DATA:
####################

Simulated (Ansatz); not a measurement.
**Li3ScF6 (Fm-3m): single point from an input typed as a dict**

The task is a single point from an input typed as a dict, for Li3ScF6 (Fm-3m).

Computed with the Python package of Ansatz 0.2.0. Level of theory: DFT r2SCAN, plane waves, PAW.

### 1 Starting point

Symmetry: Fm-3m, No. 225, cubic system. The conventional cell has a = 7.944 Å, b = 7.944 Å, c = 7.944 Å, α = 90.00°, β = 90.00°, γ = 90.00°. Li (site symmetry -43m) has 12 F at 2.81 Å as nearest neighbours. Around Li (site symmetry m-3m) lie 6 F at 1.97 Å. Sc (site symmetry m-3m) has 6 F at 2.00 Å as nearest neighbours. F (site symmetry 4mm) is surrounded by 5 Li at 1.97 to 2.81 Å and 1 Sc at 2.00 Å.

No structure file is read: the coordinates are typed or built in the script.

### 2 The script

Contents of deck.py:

####################

What this exercise calls for is a precise transcription of the material above.

SOLUTION:
Simulated (Ansatz); not a measurement.
**Li3ScF6 (Fm-3m): single point from an input typed as a dict**

The task is a single point from an input typed as a dict, for Li3ScF6 (Fm-3m).

Computed with the Python package of Ansatz 0.2.0. Level of theory: DFT r2SCAN, plane waves, PAW.

### 1 Starting point

Symmetry: Fm-3m, No. 225, cubic system. The conventional cell has a = 7.944 Å, b = 7.944 Å, c = 7.944 Å, α = 90.00°, β = 90.00°, γ = 90.00°. Li (site symmetry -43m) has 12 F at 2.81 Å as nearest neighbours. Around Li (site symmetry m-3m) lie 6 F at 1.97 Å. Sc (site symmetry m-3m) has 6 F at 2.00 Å as nearest neighbours. F (site symmetry 4mm) is surrounded by 5 Li at 1.97 to 2.81 Å and 1 Sc at 2.00 Å.

No structure file is read: the coordinates are typed or built in the script.

### 2 The script

Contents of deck.py:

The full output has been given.